Requirement:
Repeat, please, only the lines from the top of the data down to the line with "Result: The force"; include both of those lines.

···
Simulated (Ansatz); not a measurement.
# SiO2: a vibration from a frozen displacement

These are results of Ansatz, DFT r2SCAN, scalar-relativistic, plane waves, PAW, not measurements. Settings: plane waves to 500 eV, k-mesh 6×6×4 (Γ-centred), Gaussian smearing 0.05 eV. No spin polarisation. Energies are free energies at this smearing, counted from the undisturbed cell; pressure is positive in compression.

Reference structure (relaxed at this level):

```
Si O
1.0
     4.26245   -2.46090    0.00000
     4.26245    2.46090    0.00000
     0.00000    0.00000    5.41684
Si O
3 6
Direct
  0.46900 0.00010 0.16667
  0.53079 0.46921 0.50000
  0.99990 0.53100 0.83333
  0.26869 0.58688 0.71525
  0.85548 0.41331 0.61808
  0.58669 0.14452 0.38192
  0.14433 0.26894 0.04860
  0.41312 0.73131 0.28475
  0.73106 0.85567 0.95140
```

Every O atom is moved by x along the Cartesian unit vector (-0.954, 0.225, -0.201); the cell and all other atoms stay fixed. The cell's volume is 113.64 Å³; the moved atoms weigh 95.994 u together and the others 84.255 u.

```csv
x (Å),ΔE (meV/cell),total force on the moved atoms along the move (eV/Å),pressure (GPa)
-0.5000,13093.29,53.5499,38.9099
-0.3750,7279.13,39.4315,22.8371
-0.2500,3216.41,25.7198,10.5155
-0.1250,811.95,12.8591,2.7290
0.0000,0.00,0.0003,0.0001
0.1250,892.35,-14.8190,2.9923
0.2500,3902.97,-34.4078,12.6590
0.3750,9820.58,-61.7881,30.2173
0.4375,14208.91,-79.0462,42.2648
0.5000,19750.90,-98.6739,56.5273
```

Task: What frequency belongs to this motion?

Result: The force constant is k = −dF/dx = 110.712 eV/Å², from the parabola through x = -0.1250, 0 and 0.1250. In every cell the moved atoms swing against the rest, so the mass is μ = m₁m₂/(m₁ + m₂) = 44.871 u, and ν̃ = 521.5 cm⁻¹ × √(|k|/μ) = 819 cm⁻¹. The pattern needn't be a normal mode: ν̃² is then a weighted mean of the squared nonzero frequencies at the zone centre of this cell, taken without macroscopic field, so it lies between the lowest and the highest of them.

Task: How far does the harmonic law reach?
···

Exercise solution:
Simulated (Ansatz); not a measurement.
# SiO2: a vibration from a frozen displacement

These are results of Ansatz, DFT r2SCAN, scalar-relativistic, plane waves, PAW, not measurements. Settings: plane waves to 500 eV, k-mesh 6×6×4 (Γ-centred), Gaussian smearing 0.05 eV. No spin polarisation. Energies are free energies at this smearing, counted from the undisturbed cell; pressure is positive in compression.

Reference structure (relaxed at this level):

```
Si O
1.0
     4.26245   -2.46090    0.00000
     4.26245    2.46090    0.00000
     0.00000    0.00000    5.41684
Si O
3 6
Direct
  0.46900 0.00010 0.16667
  0.53079 0.46921 0.50000
  0.99990 0.53100 0.83333
  0.26869 0.58688 0.71525
  0.85548 0.41331 0.61808
  0.58669 0.14452 0.38192
  0.14433 0.26894 0.04860
  0.41312 0.73131 0.28475
  0.73106 0.85567 0.95140
```

Every O atom is moved by x along the Cartesian unit vector (-0.954, 0.225, -0.201); the cell and all other atoms stay fixed. The cell's volume is 113.64 Å³; the moved atoms weigh 95.994 u together and the others 84.255 u.

```csv
x (Å),ΔE (meV/cell),total force on the moved atoms along the move (eV/Å),pressure (GPa)
-0.5000,13093.29,53.5499,38.9099
-0.3750,7279.13,39.4315,22.8371
-0.2500,3216.41,25.7198,10.5155
-0.1250,811.95,12.8591,2.7290
0.0000,0.00,0.0003,0.0001
0.1250,892.35,-14.8190,2.9923
0.2500,3902.97,-34.4078,12.6590
0.3750,9820.58,-61.7881,30.2173
0.4375,14208.91,-79.0462,42.2648
0.5000,19750.90,-98.6739,56.5273
```

Task: What frequency belongs to this motion?

Result: The force constant is k = −dF/dx = 110.712 eV/Å², from the parabola through x = -0.1250, 0 and 0.1250. In every cell the moved atoms swing against the rest, so the mass is μ = m₁m₂/(m₁ + m₂) = 44.871 u, and ν̃ = 521.5 cm⁻¹ × √(|k|/μ) = 819 cm⁻¹. The pattern needn't be a normal mode: ν̃² is then a weighted mean of the squared nonzero frequencies at the zone centre of this cell, taken without macroscopic field, so it lies between the lowest and the highest of them.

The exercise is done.